Entries shown:
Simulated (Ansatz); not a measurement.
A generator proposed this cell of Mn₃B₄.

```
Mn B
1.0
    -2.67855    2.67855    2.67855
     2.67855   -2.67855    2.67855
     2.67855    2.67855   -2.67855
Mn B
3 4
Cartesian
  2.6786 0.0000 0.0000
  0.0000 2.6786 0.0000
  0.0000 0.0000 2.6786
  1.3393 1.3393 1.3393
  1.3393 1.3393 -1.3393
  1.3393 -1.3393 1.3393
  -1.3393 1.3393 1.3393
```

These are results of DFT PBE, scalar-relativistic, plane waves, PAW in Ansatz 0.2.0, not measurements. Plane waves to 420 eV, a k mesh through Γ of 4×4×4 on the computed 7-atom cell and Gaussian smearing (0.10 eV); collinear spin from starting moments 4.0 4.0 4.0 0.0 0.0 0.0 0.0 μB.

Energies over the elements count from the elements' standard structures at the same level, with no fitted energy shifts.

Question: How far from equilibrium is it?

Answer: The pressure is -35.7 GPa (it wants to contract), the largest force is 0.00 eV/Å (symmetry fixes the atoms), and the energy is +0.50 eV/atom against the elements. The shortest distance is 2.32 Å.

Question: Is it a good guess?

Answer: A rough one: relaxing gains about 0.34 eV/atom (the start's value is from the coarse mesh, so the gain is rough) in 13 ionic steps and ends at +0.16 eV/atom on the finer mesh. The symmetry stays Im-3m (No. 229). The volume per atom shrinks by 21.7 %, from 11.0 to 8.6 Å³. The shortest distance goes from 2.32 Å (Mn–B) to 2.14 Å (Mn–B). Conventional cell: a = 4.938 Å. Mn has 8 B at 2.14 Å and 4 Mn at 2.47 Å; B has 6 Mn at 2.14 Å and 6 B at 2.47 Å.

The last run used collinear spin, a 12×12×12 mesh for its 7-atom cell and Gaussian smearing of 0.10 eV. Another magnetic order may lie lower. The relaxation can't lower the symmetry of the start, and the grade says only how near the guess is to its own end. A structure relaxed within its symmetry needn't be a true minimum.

Requirement: An exact repetition of the material above is required, from its first line through the line holding "Question: Is it a good guess?", with nothing added.

Response area:
Simulated (Ansatz); not a measurement.
A generator proposed this cell of Mn₃B₄.

```
Mn B
1.0
    -2.67855    2.67855    2.67855
     2.67855   -2.67855    2.67855
     2.67855    2.67855   -2.67855
Mn B
3 4
Cartesian
  2.6786 0.0000 0.0000
  0.0000 2.6786 0.0000
  0.0000 0.0000 2.6786
  1.3393 1.3393 1.3393
  1.3393 1.3393 -1.3393
  1.3393 -1.3393 1.3393
  -1.3393 1.3393 1.3393
```

These are results of DFT PBE, scalar-relativistic, plane waves, PAW in Ansatz 0.2.0, not measurements. Plane waves to 420 eV, a k mesh through Γ of 4×4×4 on the computed 7-atom cell and Gaussian smearing (0.10 eV); collinear spin from starting moments 4.0 4.0 4.0 0.0 0.0 0.0 0.0 μB.

Energies over the elements count from the elements' standard structures at the same level, with no fitted energy shifts.

Question: How far from equilibrium is it?

Answer: The pressure is -35.7 GPa (it wants to contract), the largest force is 0.00 eV/Å (symmetry fixes the atoms), and the energy is +0.50 eV/atom against the elements. The shortest distance is 2.32 Å.

Question: Is it a good guess?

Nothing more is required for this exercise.